> _Required action_: Once the line with "cell | 56 | 56 |" is found in the data, output it and each following line exactly, up to and including the line with "Ansatz warns that", and nothing before or after.

> _Given data_:
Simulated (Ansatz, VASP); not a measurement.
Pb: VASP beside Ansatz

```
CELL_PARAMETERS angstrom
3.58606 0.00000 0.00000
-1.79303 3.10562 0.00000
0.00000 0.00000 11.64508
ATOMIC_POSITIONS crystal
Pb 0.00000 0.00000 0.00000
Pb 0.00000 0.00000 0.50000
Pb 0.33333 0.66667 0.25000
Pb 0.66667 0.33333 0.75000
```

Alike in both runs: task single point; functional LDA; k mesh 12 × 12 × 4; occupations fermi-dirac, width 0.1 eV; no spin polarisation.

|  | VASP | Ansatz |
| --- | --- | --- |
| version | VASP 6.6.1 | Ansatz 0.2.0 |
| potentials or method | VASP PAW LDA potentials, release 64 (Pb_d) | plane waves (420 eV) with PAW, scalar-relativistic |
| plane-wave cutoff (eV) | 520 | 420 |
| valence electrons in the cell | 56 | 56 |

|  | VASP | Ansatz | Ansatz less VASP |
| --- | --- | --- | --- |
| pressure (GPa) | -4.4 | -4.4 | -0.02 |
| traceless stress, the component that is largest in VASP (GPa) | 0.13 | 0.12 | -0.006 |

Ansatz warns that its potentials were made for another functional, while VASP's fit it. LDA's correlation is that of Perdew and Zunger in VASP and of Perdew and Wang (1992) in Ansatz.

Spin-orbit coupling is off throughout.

> _Response box_:
| valence electrons in the cell | 56 | 56 |

|  | VASP | Ansatz | Ansatz less VASP |
| --- | --- | --- | --- |
| pressure (GPa) | -4.4 | -4.4 | -0.02 |
| traceless stress, the component that is largest in VASP (GPa) | 0.13 | 0.12 | -0.006 |

Ansatz warns that its potentials were made for another functional, while VASP's fit it. LDA's correlation is that of Perdew and Zunger in VASP and of Perdew and Wang (1992) in Ansatz.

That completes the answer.